§ **Source data**:
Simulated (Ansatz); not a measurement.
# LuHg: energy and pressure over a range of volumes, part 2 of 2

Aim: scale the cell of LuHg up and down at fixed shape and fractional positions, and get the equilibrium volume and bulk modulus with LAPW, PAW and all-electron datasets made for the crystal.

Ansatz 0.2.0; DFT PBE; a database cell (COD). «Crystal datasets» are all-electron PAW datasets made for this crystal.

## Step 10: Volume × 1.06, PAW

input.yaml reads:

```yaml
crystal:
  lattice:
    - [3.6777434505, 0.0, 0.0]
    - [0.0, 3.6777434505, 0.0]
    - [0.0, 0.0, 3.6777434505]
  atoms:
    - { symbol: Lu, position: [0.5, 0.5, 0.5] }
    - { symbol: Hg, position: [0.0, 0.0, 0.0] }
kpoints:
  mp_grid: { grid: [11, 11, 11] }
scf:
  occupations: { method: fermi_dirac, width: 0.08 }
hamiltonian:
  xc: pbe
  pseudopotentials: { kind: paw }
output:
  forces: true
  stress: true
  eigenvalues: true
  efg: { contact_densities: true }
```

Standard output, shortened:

§ **Action item**:
Set every line down again exactly. Begin with the first line of the entries and finish with the line containing "Aim: scale the".

§ **Task answer**:
Simulated (Ansatz); not a measurement.
# LuHg: energy and pressure over a range of volumes, part 2 of 2

Aim: scale the cell of LuHg up and down at fixed shape and fractional positions, and get the equilibrium volume and bulk modulus with LAPW, PAW and all-electron datasets made for the crystal.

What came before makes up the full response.